Once the line containing "0.083 | 0.000 |" has been copied, stop; copy every line before it exactly, beginning with the first line of the material below.

LISTED ENTRIES Start Marker
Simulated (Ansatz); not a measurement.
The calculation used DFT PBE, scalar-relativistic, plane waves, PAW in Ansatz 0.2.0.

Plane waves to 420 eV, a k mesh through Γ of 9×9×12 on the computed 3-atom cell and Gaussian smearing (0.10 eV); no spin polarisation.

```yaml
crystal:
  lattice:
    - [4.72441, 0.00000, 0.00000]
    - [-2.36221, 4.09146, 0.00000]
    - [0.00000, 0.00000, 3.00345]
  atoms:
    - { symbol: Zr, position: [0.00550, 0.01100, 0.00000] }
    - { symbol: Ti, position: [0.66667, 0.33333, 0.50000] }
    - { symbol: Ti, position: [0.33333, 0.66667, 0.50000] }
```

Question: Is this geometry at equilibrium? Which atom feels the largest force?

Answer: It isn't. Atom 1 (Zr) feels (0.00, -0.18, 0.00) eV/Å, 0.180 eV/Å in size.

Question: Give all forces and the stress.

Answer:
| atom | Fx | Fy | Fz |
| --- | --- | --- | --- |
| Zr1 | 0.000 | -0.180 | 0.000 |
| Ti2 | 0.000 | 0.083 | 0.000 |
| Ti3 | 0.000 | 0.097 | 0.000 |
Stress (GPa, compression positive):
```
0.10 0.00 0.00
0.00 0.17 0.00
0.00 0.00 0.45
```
LISTED ENTRIES End Marker

§ **WORKED SOLUTION**
Simulated (Ansatz); not a measurement.
The calculation used DFT PBE, scalar-relativistic, plane waves, PAW in Ansatz 0.2.0.

Plane waves to 420 eV, a k mesh through Γ of 9×9×12 on the computed 3-atom cell and Gaussian smearing (0.10 eV); no spin polarisation.

```yaml
crystal:
  lattice:
    - [4.72441, 0.00000, 0.00000]
    - [-2.36221, 4.09146, 0.00000]
    - [0.00000, 0.00000, 3.00345]
  atoms:
    - { symbol: Zr, position: [0.00550, 0.01100, 0.00000] }
    - { symbol: Ti, position: [0.66667, 0.33333, 0.50000] }
    - { symbol: Ti, position: [0.33333, 0.66667, 0.50000] }
```

Question: Is this geometry at equilibrium? Which atom feels the largest force?

Answer: It isn't. Atom 1 (Zr) feels (0.00, -0.18, 0.00) eV/Å, 0.180 eV/Å in size.

Question: Give all forces and the stress.

Answer:
| atom | Fx | Fy | Fz |
| --- | --- | --- | --- |
| Zr1 | 0.000 | -0.180 | 0.000 |
| Ti2 | 0.000 | 0.083 | 0.000 |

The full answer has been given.